— WORK TASK —
Through the line that contains "Numbers of over", return the data below exactly, starting at its first line; leave the rest out.

— AVAILABLE DATA —

━━━━

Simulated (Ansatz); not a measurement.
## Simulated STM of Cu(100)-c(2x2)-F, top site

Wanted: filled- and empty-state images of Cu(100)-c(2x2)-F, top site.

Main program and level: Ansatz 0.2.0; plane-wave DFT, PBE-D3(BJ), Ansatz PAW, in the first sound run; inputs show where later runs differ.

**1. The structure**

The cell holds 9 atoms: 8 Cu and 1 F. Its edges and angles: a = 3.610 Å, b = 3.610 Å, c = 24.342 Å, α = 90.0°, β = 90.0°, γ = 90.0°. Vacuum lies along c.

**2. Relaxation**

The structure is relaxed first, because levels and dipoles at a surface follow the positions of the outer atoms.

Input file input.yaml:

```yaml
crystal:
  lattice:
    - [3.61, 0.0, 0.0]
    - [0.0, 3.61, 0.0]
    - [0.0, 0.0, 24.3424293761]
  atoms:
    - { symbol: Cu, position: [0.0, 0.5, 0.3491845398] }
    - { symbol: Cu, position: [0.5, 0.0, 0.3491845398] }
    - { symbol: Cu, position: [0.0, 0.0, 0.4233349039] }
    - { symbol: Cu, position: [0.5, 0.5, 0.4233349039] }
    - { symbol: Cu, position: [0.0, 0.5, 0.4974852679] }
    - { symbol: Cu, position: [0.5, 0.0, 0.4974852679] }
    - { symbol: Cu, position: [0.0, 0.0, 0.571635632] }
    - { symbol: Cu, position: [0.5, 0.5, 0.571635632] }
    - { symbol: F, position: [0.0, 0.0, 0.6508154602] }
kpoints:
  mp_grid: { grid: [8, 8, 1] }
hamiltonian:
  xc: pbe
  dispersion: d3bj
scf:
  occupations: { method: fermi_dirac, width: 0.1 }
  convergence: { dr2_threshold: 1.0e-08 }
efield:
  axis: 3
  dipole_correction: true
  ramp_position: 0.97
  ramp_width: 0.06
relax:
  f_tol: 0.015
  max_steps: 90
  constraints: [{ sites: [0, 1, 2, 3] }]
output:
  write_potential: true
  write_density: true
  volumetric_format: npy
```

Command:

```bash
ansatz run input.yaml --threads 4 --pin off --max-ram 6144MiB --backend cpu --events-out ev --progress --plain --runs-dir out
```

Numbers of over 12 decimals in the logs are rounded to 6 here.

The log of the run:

━━━━

— RESULT —
Simulated (Ansatz); not a measurement.
## Simulated STM of Cu(100)-c(2x2)-F, top site

Wanted: filled- and empty-state images of Cu(100)-c(2x2)-F, top site.

Main program and level: Ansatz 0.2.0; plane-wave DFT, PBE-D3(BJ), Ansatz PAW, in the first sound run; inputs show where later runs differ.

**1. The structure**

The cell holds 9 atoms: 8 Cu and 1 F. Its edges and angles: a = 3.610 Å, b = 3.610 Å, c = 24.342 Å, α = 90.0°, β = 90.0°, γ = 90.0°. Vacuum lies along c.

**2. Relaxation**

The structure is relaxed first, because levels and dipoles at a surface follow the positions of the outer atoms.

Input file input.yaml:

```yaml
crystal:
  lattice:
    - [3.61, 0.0, 0.0]
    - [0.0, 3.61, 0.0]
    - [0.0, 0.0, 24.3424293761]
  atoms:
    - { symbol: Cu, position: [0.0, 0.5, 0.3491845398] }
    - { symbol: Cu, position: [0.5, 0.0, 0.3491845398] }
    - { symbol: Cu, position: [0.0, 0.0, 0.4233349039] }
    - { symbol: Cu, position: [0.5, 0.5, 0.4233349039] }
    - { symbol: Cu, position: [0.0, 0.5, 0.4974852679] }
    - { symbol: Cu, position: [0.5, 0.0, 0.4974852679] }
    - { symbol: Cu, position: [0.0, 0.0, 0.571635632] }
    - { symbol: Cu, position: [0.5, 0.5, 0.571635632] }
    - { symbol: F, position: [0.0, 0.0, 0.6508154602] }
kpoints:
  mp_grid: { grid: [8, 8, 1] }
hamiltonian:
  xc: pbe
  dispersion: d3bj
scf:
  occupations: { method: fermi_dirac, width: 0.1 }
  convergence: { dr2_threshold: 1.0e-08 }
efield:
  axis: 3
  dipole_correction: true
  ramp_position: 0.97
  ramp_width: 0.06
relax:
  f_tol: 0.015
  max_steps: 90
  constraints: [{ sites: [0, 1, 2, 3] }]
output:
  write_potential: true
  write_density: true
  volumetric_format: npy
```

Command:

```bash
ansatz run input.yaml --threads 4 --pin off --max-ram 6144MiB --backend cpu --events-out ev --progress --plain --runs-dir out
```

Numbers of over 12 decimals in the logs are rounded to 6 here.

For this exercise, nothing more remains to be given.